### PROVIDED INFORMATION:

Segment Open

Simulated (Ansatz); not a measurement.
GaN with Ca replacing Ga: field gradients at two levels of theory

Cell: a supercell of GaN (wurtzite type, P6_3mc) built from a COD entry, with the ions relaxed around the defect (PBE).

Segment Closed

The answer should contain only the lines from the first line of the entries through the line holding "GaN with Ca", each exactly as written.

### TASK ANSWER:
Simulated (Ansatz); not a measurement.
GaN with Ca replacing Ga: field gradients at two levels of theory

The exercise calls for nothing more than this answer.